Word for word, return the lines from the top of the listing to the line containing "-1.01 | 0.24 |", both ends included, and no others.

● ● ● ● ●
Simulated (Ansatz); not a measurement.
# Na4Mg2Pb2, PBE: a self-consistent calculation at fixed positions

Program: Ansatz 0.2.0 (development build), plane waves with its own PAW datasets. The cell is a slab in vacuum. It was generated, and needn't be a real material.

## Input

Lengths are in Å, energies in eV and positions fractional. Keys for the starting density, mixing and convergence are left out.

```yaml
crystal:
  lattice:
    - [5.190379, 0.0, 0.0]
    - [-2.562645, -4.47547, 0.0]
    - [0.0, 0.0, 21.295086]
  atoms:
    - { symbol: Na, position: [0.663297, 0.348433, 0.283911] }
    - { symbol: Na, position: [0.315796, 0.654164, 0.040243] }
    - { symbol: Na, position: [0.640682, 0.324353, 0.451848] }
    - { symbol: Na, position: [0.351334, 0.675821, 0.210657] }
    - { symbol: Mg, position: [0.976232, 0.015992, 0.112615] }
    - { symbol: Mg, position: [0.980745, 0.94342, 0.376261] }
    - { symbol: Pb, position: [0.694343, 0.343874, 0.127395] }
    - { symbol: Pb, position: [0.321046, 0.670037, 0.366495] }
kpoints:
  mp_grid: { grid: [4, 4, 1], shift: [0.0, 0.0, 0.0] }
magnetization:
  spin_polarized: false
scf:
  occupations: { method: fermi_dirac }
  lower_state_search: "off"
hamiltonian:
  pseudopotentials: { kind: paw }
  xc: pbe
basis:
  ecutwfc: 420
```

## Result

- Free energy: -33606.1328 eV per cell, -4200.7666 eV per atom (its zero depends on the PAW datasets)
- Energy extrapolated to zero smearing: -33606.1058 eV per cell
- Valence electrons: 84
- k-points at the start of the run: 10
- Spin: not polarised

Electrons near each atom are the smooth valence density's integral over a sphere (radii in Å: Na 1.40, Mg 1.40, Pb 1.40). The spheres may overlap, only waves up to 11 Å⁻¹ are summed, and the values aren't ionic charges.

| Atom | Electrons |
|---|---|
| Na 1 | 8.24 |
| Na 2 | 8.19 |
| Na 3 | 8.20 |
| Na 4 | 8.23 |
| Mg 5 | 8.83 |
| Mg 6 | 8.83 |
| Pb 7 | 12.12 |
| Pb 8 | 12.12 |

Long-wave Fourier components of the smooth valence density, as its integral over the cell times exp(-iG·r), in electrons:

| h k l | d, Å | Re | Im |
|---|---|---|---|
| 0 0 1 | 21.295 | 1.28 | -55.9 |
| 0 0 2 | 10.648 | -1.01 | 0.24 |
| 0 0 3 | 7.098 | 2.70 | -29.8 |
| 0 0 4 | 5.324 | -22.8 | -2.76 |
● ● ● ● ●

• [ANSWER AREA]:
Simulated (Ansatz); not a measurement.
# Na4Mg2Pb2, PBE: a self-consistent calculation at fixed positions

Program: Ansatz 0.2.0 (development build), plane waves with its own PAW datasets. The cell is a slab in vacuum. It was generated, and needn't be a real material.

## Input

Lengths are in Å, energies in eV and positions fractional. Keys for the starting density, mixing and convergence are left out.

```yaml
crystal:
  lattice:
    - [5.190379, 0.0, 0.0]
    - [-2.562645, -4.47547, 0.0]
    - [0.0, 0.0, 21.295086]
  atoms:
    - { symbol: Na, position: [0.663297, 0.348433, 0.283911] }
    - { symbol: Na, position: [0.315796, 0.654164, 0.040243] }
    - { symbol: Na, position: [0.640682, 0.324353, 0.451848] }
    - { symbol: Na, position: [0.351334, 0.675821, 0.210657] }
    - { symbol: Mg, position: [0.976232, 0.015992, 0.112615] }
    - { symbol: Mg, position: [0.980745, 0.94342, 0.376261] }
    - { symbol: Pb, position: [0.694343, 0.343874, 0.127395] }
    - { symbol: Pb, position: [0.321046, 0.670037, 0.366495] }
kpoints:
  mp_grid: { grid: [4, 4, 1], shift: [0.0, 0.0, 0.0] }
magnetization:
  spin_polarized: false
scf:
  occupations: { method: fermi_dirac }
  lower_state_search: "off"
hamiltonian:
  pseudopotentials: { kind: paw }
  xc: pbe
basis:
  ecutwfc: 420
```

## Result

- Free energy: -33606.1328 eV per cell, -4200.7666 eV per atom (its zero depends on the PAW datasets)
- Energy extrapolated to zero smearing: -33606.1058 eV per cell
- Valence electrons: 84
- k-points at the start of the run: 10
- Spin: not polarised

Electrons near each atom are the smooth valence density's integral over a sphere (radii in Å: Na 1.40, Mg 1.40, Pb 1.40). The spheres may overlap, only waves up to 11 Å⁻¹ are summed, and the values aren't ionic charges.

| Atom | Electrons |
|---|---|
| Na 1 | 8.24 |
| Na 2 | 8.19 |
| Na 3 | 8.20 |
| Na 4 | 8.23 |
| Mg 5 | 8.83 |
| Mg 6 | 8.83 |
| Pb 7 | 12.12 |
| Pb 8 | 12.12 |

Long-wave Fourier components of the smooth valence density, as its integral over the cell times exp(-iG·r), in electrons:

| h k l | d, Å | Re | Im |
|---|---|---|---|
| 0 0 1 | 21.295 | 1.28 | -55.9 |
| 0 0 2 | 10.648 | -1.01 | 0.24 |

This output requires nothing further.